● WORK ITEM
Line by line, retype the material below exactly, from its first line up to and including the one holding "It took 89 s".

□ □ □ □
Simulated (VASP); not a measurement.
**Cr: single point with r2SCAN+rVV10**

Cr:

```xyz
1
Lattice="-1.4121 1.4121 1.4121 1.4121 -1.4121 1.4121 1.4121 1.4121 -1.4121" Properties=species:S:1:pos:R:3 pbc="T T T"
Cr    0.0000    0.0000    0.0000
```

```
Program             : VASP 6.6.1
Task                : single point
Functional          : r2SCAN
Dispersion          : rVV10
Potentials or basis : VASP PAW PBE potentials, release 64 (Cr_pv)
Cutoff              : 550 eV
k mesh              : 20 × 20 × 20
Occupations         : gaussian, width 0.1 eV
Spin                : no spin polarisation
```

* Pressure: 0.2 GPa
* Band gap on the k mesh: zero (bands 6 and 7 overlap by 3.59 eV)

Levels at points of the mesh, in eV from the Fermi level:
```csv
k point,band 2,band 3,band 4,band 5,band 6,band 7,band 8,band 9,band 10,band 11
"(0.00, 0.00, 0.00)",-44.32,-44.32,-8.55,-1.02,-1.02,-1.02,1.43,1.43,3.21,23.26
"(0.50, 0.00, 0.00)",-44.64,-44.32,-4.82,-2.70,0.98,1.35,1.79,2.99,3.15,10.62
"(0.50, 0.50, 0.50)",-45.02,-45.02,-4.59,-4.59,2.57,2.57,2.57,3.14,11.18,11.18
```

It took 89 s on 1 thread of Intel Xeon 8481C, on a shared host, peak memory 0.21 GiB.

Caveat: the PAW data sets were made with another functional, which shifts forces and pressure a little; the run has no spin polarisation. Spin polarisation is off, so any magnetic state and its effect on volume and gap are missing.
□ □ □ □

● WRITTEN REPLY
Simulated (VASP); not a measurement.
**Cr: single point with r2SCAN+rVV10**

Cr:

```xyz
1
Lattice="-1.4121 1.4121 1.4121 1.4121 -1.4121 1.4121 1.4121 1.4121 -1.4121" Properties=species:S:1:pos:R:3 pbc="T T T"
Cr    0.0000    0.0000    0.0000
```

```
Program             : VASP 6.6.1
Task                : single point
Functional          : r2SCAN
Dispersion          : rVV10
Potentials or basis : VASP PAW PBE potentials, release 64 (Cr_pv)
Cutoff              : 550 eV
k mesh              : 20 × 20 × 20
Occupations         : gaussian, width 0.1 eV
Spin                : no spin polarisation
```

* Pressure: 0.2 GPa
* Band gap on the k mesh: zero (bands 6 and 7 overlap by 3.59 eV)

Levels at points of the mesh, in eV from the Fermi level:
```csv
k point,band 2,band 3,band 4,band 5,band 6,band 7,band 8,band 9,band 10,band 11
"(0.00, 0.00, 0.00)",-44.32,-44.32,-8.55,-1.02,-1.02,-1.02,1.43,1.43,3.21,23.26
"(0.50, 0.00, 0.00)",-44.64,-44.32,-4.82,-2.70,0.98,1.35,1.79,2.99,3.15,10.62
"(0.50, 0.50, 0.50)",-45.02,-45.02,-4.59,-4.59,2.57,2.57,2.57,3.14,11.18,11.18
```

It took 89 s on 1 thread of Intel Xeon 8481C, on a shared host, peak memory 0.21 GiB.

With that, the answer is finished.